◆ **Assigned task**: Reproduce each line from the first in the data through the line that contains "Recipe of the" exactly; give nothing else.

_____
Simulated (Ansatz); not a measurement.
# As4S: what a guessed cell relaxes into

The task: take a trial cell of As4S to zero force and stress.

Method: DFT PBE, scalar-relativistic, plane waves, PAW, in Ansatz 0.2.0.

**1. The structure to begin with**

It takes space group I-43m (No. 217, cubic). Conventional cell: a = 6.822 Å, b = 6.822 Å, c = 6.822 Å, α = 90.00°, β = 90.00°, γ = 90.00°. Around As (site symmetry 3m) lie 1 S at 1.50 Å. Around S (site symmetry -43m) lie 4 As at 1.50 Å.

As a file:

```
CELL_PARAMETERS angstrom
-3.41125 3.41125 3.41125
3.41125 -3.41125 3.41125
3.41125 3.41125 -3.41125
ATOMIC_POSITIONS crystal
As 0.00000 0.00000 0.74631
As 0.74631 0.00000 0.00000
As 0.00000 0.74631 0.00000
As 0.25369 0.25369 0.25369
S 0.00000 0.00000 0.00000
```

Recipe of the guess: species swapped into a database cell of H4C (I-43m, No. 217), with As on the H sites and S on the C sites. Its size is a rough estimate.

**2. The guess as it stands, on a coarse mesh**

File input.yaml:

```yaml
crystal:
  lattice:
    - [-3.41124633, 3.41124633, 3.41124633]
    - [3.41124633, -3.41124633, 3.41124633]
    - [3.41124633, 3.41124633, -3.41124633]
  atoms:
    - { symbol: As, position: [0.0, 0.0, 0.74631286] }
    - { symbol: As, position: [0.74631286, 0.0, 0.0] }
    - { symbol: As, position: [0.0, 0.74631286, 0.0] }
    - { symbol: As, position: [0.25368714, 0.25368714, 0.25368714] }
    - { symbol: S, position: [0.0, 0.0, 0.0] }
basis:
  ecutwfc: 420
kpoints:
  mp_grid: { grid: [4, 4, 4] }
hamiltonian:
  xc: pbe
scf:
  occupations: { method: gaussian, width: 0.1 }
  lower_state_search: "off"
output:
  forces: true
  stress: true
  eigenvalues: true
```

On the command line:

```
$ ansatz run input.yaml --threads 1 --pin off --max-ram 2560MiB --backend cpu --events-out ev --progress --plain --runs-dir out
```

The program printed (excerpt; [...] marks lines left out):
_____

◆ **Exercise result**:
Simulated (Ansatz); not a measurement.
# As4S: what a guessed cell relaxes into

The task: take a trial cell of As4S to zero force and stress.

Method: DFT PBE, scalar-relativistic, plane waves, PAW, in Ansatz 0.2.0.

**1. The structure to begin with**

It takes space group I-43m (No. 217, cubic). Conventional cell: a = 6.822 Å, b = 6.822 Å, c = 6.822 Å, α = 90.00°, β = 90.00°, γ = 90.00°. Around As (site symmetry 3m) lie 1 S at 1.50 Å. Around S (site symmetry -43m) lie 4 As at 1.50 Å.

As a file:

```
CELL_PARAMETERS angstrom
-3.41125 3.41125 3.41125
3.41125 -3.41125 3.41125
3.41125 3.41125 -3.41125
ATOMIC_POSITIONS crystal
As 0.00000 0.00000 0.74631
As 0.74631 0.00000 0.00000
As 0.00000 0.74631 0.00000
As 0.25369 0.25369 0.25369
S 0.00000 0.00000 0.00000
```

Recipe of the guess: species swapped into a database cell of H4C (I-43m, No. 217), with As on the H sites and S on the C sites. Its size is a rough estimate.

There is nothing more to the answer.